---- Information supplied
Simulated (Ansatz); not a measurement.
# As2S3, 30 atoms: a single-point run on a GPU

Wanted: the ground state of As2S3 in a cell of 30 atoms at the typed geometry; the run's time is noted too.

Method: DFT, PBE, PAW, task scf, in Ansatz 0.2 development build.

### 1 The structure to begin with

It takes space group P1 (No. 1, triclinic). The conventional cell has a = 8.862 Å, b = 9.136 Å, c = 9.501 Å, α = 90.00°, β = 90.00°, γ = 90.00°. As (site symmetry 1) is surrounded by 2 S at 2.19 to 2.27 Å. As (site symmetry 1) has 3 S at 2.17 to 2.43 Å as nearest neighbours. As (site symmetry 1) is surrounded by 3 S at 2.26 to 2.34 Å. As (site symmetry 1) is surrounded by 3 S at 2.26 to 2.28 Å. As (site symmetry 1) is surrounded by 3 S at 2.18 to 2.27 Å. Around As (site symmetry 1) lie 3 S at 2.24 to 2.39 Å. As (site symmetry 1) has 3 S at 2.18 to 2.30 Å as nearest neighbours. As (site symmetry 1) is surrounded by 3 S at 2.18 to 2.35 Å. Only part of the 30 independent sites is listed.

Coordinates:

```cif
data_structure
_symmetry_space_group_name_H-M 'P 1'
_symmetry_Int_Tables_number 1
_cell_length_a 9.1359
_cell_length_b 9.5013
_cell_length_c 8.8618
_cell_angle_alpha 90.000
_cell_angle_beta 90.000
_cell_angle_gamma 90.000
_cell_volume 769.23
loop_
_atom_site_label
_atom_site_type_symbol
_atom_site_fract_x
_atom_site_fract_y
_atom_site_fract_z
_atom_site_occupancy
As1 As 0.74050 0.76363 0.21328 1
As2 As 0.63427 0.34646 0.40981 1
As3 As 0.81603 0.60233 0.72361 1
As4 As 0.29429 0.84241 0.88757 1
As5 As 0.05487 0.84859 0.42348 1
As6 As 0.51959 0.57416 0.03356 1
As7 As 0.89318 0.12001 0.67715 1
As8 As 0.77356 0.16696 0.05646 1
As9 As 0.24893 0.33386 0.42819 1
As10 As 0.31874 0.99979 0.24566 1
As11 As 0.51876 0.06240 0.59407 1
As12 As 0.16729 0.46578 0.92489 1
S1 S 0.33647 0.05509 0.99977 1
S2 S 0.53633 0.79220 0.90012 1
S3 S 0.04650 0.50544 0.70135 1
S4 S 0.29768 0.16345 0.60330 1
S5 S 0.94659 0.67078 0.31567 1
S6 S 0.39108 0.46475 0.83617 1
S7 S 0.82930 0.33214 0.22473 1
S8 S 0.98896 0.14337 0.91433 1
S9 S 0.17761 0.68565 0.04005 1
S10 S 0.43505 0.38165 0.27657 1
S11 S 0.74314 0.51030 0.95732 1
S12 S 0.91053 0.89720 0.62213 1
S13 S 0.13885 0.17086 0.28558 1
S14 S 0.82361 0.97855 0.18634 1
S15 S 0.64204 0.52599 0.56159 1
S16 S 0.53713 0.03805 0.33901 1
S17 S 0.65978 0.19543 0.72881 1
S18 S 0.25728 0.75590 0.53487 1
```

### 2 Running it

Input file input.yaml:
--------

Work task: Reproduce word for word the material above, beginning with the line that contains "It takes space" and ending with the line that contains "### 2 Running it".

Expected answer:
It takes space group P1 (No. 1, triclinic). The conventional cell has a = 8.862 Å, b = 9.136 Å, c = 9.501 Å, α = 90.00°, β = 90.00°, γ = 90.00°. As (site symmetry 1) is surrounded by 2 S at 2.19 to 2.27 Å. As (site symmetry 1) has 3 S at 2.17 to 2.43 Å as nearest neighbours. As (site symmetry 1) is surrounded by 3 S at 2.26 to 2.34 Å. As (site symmetry 1) is surrounded by 3 S at 2.26 to 2.28 Å. As (site symmetry 1) is surrounded by 3 S at 2.18 to 2.27 Å. Around As (site symmetry 1) lie 3 S at 2.24 to 2.39 Å. As (site symmetry 1) has 3 S at 2.18 to 2.30 Å as nearest neighbours. As (site symmetry 1) is surrounded by 3 S at 2.18 to 2.35 Å. Only part of the 30 independent sites is listed.

Coordinates:

```cif
data_structure
_symmetry_space_group_name_H-M 'P 1'
_symmetry_Int_Tables_number 1
_cell_length_a 9.1359
_cell_length_b 9.5013
_cell_length_c 8.8618
_cell_angle_alpha 90.000
_cell_angle_beta 90.000
_cell_angle_gamma 90.000
_cell_volume 769.23
loop_
_atom_site_label
_atom_site_type_symbol
_atom_site_fract_x
_atom_site_fract_y
_atom_site_fract_z
_atom_site_occupancy
As1 As 0.74050 0.76363 0.21328 1
As2 As 0.63427 0.34646 0.40981 1
As3 As 0.81603 0.60233 0.72361 1
As4 As 0.29429 0.84241 0.88757 1
As5 As 0.05487 0.84859 0.42348 1
As6 As 0.51959 0.57416 0.03356 1
As7 As 0.89318 0.12001 0.67715 1
As8 As 0.77356 0.16696 0.05646 1
As9 As 0.24893 0.33386 0.42819 1
As10 As 0.31874 0.99979 0.24566 1
As11 As 0.51876 0.06240 0.59407 1
As12 As 0.16729 0.46578 0.92489 1
S1 S 0.33647 0.05509 0.99977 1
S2 S 0.53633 0.79220 0.90012 1
S3 S 0.04650 0.50544 0.70135 1
S4 S 0.29768 0.16345 0.60330 1
S5 S 0.94659 0.67078 0.31567 1
S6 S 0.39108 0.46475 0.83617 1
S7 S 0.82930 0.33214 0.22473 1
S8 S 0.98896 0.14337 0.91433 1
S9 S 0.17761 0.68565 0.04005 1
S10 S 0.43505 0.38165 0.27657 1
S11 S 0.74314 0.51030 0.95732 1
S12 S 0.91053 0.89720 0.62213 1
S13 S 0.13885 0.17086 0.28558 1
S14 S 0.82361 0.97855 0.18634 1
S15 S 0.64204 0.52599 0.56159 1
S16 S 0.53713 0.03805 0.33901 1
S17 S 0.65978 0.19543 0.72881 1
S18 S 0.25728 0.75590 0.53487 1
```

### 2 Running it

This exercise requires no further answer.